BRIEF. Reproduce every line that appears below, precisely and completely.

** EXTRACTED INFORMATION follows **

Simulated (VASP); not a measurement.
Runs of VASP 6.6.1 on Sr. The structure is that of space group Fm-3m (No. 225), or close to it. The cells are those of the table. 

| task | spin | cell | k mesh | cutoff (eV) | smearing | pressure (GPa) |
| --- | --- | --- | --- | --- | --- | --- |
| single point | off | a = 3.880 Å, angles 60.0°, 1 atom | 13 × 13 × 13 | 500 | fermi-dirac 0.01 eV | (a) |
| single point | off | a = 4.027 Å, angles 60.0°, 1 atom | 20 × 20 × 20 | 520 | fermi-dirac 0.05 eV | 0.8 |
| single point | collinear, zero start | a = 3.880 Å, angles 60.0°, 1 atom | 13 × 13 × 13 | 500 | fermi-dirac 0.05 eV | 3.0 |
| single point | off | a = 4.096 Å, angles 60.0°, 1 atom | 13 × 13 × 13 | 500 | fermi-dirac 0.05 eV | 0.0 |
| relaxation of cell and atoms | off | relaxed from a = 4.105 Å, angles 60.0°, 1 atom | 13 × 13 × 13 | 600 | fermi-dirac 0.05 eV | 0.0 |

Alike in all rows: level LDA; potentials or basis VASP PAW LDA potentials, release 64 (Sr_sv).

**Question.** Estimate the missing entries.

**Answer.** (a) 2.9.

** End of EXTRACTED INFORMATION **

TASK OUTPUT.
Simulated (VASP); not a measurement.
Runs of VASP 6.6.1 on Sr. The structure is that of space group Fm-3m (No. 225), or close to it. The cells are those of the table. 

| task | spin | cell | k mesh | cutoff (eV) | smearing | pressure (GPa) |
| --- | --- | --- | --- | --- | --- | --- |
| single point | off | a = 3.880 Å, angles 60.0°, 1 atom | 13 × 13 × 13 | 500 | fermi-dirac 0.01 eV | (a) |
| single point | off | a = 4.027 Å, angles 60.0°, 1 atom | 20 × 20 × 20 | 520 | fermi-dirac 0.05 eV | 0.8 |
| single point | collinear, zero start | a = 3.880 Å, angles 60.0°, 1 atom | 13 × 13 × 13 | 500 | fermi-dirac 0.05 eV | 3.0 |
| single point | off | a = 4.096 Å, angles 60.0°, 1 atom | 13 × 13 × 13 | 500 | fermi-dirac 0.05 eV | 0.0 |
| relaxation of cell and atoms | off | relaxed from a = 4.105 Å, angles 60.0°, 1 atom | 13 × 13 × 13 | 600 | fermi-dirac 0.05 eV | 0.0 |

Alike in all rows: level LDA; potentials or basis VASP PAW LDA potentials, release 64 (Sr_sv).

**Question.** Estimate the missing entries.

**Answer.** (a) 2.9.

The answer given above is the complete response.